▸ TASK ITEM: Line by line, reproduce the material below exactly.

---+---

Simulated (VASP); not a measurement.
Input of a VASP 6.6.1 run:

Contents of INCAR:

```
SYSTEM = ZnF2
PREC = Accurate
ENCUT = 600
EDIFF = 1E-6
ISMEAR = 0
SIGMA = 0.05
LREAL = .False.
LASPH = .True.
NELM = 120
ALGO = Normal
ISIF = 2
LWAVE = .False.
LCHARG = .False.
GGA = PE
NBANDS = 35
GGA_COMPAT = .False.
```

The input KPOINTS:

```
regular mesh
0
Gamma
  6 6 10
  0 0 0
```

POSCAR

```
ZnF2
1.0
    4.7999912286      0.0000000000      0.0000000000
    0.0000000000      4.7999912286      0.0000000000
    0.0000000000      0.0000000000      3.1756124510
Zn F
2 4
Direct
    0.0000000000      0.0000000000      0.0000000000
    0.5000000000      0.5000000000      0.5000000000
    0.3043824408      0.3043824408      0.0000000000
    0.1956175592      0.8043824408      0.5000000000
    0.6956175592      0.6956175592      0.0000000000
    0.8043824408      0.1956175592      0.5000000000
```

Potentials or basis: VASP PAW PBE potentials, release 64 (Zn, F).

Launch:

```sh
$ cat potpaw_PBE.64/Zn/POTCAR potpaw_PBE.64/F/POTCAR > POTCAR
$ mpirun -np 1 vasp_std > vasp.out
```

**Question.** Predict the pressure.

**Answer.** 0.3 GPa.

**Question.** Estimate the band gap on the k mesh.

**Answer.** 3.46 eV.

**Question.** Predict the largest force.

---+---

▸ EXERCISE RESPONSE:
Simulated (VASP); not a measurement.
Input of a VASP 6.6.1 run:

Contents of INCAR:

```
SYSTEM = ZnF2
PREC = Accurate
ENCUT = 600
EDIFF = 1E-6
ISMEAR = 0
SIGMA = 0.05
LREAL = .False.
LASPH = .True.
NELM = 120
ALGO = Normal
ISIF = 2
LWAVE = .False.
LCHARG = .False.
GGA = PE
NBANDS = 35
GGA_COMPAT = .False.
```

The input KPOINTS:

```
regular mesh
0
Gamma
  6 6 10
  0 0 0
```

POSCAR

```
ZnF2
1.0
    4.7999912286      0.0000000000      0.0000000000
    0.0000000000      4.7999912286      0.0000000000
    0.0000000000      0.0000000000      3.1756124510
Zn F
2 4
Direct
    0.0000000000      0.0000000000      0.0000000000
    0.5000000000      0.5000000000      0.5000000000
    0.3043824408      0.3043824408      0.0000000000
    0.1956175592      0.8043824408      0.5000000000
    0.6956175592      0.6956175592      0.0000000000
    0.8043824408      0.1956175592      0.5000000000
```

Potentials or basis: VASP PAW PBE potentials, release 64 (Zn, F).

Launch:

```sh
$ cat potpaw_PBE.64/Zn/POTCAR potpaw_PBE.64/F/POTCAR > POTCAR
$ mpirun -np 1 vasp_std > vasp.out
```

**Question.** Predict the pressure.

**Answer.** 0.3 GPa.

**Question.** Estimate the band gap on the k mesh.

**Answer.** 3.46 eV.

**Question.** Predict the largest force.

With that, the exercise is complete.